-- Dataset entries --
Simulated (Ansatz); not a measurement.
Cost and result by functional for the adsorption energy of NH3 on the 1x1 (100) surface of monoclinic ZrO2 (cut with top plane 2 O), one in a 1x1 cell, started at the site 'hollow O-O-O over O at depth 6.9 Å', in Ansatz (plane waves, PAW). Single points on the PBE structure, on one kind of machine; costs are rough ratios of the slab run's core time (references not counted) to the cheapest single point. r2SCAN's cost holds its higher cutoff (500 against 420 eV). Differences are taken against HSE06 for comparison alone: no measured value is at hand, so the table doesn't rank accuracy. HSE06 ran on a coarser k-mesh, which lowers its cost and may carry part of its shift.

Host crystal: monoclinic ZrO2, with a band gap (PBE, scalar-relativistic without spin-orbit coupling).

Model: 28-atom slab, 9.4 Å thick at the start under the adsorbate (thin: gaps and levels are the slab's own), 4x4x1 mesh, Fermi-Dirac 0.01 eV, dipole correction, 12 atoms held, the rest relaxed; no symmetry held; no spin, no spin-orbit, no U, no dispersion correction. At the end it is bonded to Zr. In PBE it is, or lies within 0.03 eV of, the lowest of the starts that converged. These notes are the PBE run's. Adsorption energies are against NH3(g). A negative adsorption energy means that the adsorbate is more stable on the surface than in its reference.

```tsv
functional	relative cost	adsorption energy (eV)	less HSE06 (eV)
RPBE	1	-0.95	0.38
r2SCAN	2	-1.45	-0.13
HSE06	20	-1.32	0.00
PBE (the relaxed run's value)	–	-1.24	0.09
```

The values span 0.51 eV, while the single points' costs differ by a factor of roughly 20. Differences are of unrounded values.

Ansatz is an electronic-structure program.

-- Brief --
What the task asks for is a word-for-word repeat of the lines above, from the first through the one containing "Host crystal: monoclinic".

-- Reply --
Simulated (Ansatz); not a measurement.
Cost and result by functional for the adsorption energy of NH3 on the 1x1 (100) surface of monoclinic ZrO2 (cut with top plane 2 O), one in a 1x1 cell, started at the site 'hollow O-O-O over O at depth 6.9 Å', in Ansatz (plane waves, PAW). Single points on the PBE structure, on one kind of machine; costs are rough ratios of the slab run's core time (references not counted) to the cheapest single point. r2SCAN's cost holds its higher cutoff (500 against 420 eV). Differences are taken against HSE06 for comparison alone: no measured value is at hand, so the table doesn't rank accuracy. HSE06 ran on a coarser k-mesh, which lowers its cost and may carry part of its shift.

Host crystal: monoclinic ZrO2, with a band gap (PBE, scalar-relativistic without spin-orbit coupling).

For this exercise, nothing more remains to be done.